### Information
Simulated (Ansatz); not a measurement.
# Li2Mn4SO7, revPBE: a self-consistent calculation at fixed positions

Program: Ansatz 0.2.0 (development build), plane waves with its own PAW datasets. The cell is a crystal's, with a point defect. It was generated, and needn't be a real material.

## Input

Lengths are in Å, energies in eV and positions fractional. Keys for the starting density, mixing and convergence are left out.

### Brief
Between the first line of the entries above and the line with "Program: Ansatz 0.2.0", both included, copy every line exactly and nothing outside that range.

### Task solution
Simulated (Ansatz); not a measurement.
# Li2Mn4SO7, revPBE: a self-consistent calculation at fixed positions

Program: Ansatz 0.2.0 (development build), plane waves with its own PAW datasets. The cell is a crystal's, with a point defect. It was generated, and needn't be a real material.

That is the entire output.